* [Assigned task]:
Once you reach the line containing "# Does Fe₂B want to be a ferromagnet?" in the data below, restate each line word for word up to and including the one containing "Fe₂B in the".

* [Dataset records]:
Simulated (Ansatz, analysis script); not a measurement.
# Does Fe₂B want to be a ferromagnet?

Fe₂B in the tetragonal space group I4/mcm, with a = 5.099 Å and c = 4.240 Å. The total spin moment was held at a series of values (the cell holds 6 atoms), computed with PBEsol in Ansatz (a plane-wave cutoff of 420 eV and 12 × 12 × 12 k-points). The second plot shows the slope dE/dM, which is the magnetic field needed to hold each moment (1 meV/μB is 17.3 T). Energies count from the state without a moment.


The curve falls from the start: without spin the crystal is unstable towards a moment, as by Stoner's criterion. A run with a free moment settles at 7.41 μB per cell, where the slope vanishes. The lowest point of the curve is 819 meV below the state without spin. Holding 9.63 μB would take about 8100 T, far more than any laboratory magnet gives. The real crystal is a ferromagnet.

* [Response]:
# Does Fe₂B want to be a ferromagnet?

Fe₂B in the tetragonal space group I4/mcm, with a = 5.099 Å and c = 4.240 Å. The total spin moment was held at a series of values (the cell holds 6 atoms), computed with PBEsol in Ansatz (a plane-wave cutoff of 420 eV and 12 × 12 × 12 k-points). The second plot shows the slope dE/dM, which is the magnetic field needed to hold each moment (1 meV/μB is 17.3 T). Energies count from the state without a moment.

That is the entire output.